(Data for review):
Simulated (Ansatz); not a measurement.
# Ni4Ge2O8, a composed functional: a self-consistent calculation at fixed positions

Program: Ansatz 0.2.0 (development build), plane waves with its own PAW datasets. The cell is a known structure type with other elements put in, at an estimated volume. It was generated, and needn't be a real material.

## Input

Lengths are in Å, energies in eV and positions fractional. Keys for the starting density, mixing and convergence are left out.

(Assignment): The answer must be an exact copy of every record above.

(Worked solution):
Simulated (Ansatz); not a measurement.
# Ni4Ge2O8, a composed functional: a self-consistent calculation at fixed positions

Program: Ansatz 0.2.0 (development build), plane waves with its own PAW datasets. The cell is a known structure type with other elements put in, at an estimated volume. It was generated, and needn't be a real material.

## Input

Lengths are in Å, energies in eV and positions fractional. Keys for the starting density, mixing and convergence are left out.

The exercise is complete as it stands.